Give the whole listing again, exactly as written.

## Extracted entries
↓↓↓

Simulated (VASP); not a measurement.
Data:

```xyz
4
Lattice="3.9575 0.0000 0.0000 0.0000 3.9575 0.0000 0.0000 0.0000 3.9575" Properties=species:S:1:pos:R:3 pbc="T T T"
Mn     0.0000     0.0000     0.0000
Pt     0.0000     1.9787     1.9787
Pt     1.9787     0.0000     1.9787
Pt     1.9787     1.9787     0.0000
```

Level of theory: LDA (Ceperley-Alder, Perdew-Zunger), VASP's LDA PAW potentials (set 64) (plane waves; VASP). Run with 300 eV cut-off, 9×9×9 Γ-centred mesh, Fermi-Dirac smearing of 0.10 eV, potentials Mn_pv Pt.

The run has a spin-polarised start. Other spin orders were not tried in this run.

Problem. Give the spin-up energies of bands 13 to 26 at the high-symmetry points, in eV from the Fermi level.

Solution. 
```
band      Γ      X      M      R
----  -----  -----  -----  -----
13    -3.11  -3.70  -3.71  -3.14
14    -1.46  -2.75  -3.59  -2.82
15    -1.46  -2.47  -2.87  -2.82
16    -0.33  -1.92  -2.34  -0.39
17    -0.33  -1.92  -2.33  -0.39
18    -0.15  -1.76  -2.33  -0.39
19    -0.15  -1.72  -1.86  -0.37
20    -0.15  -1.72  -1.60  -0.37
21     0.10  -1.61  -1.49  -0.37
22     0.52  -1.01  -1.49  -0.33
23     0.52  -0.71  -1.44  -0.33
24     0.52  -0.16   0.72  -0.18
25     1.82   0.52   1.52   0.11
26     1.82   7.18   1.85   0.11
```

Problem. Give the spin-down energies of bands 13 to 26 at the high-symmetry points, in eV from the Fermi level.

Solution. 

↑↑↑

## Answer box
Simulated (VASP); not a measurement.
Data:

```xyz
4
Lattice="3.9575 0.0000 0.0000 0.0000 3.9575 0.0000 0.0000 0.0000 3.9575" Properties=species:S:1:pos:R:3 pbc="T T T"
Mn     0.0000     0.0000     0.0000
Pt     0.0000     1.9787     1.9787
Pt     1.9787     0.0000     1.9787
Pt     1.9787     1.9787     0.0000
```

Level of theory: LDA (Ceperley-Alder, Perdew-Zunger), VASP's LDA PAW potentials (set 64) (plane waves; VASP). Run with 300 eV cut-off, 9×9×9 Γ-centred mesh, Fermi-Dirac smearing of 0.10 eV, potentials Mn_pv Pt.

The run has a spin-polarised start. Other spin orders were not tried in this run.

Problem. Give the spin-up energies of bands 13 to 26 at the high-symmetry points, in eV from the Fermi level.

Solution. 
```
band      Γ      X      M      R
----  -----  -----  -----  -----
13    -3.11  -3.70  -3.71  -3.14
14    -1.46  -2.75  -3.59  -2.82
15    -1.46  -2.47  -2.87  -2.82
16    -0.33  -1.92  -2.34  -0.39
17    -0.33  -1.92  -2.33  -0.39
18    -0.15  -1.76  -2.33  -0.39
19    -0.15  -1.72  -1.86  -0.37
20    -0.15  -1.72  -1.60  -0.37
21     0.10  -1.61  -1.49  -0.37
22     0.52  -1.01  -1.49  -0.33
23     0.52  -0.71  -1.44  -0.33
24     0.52  -0.16   0.72  -0.18
25     1.82   0.52   1.52   0.11
26     1.82   7.18   1.85   0.11
```

Problem. Give the spin-down energies of bands 13 to 26 at the high-symmetry points, in eV from the Fermi level.

Solution. 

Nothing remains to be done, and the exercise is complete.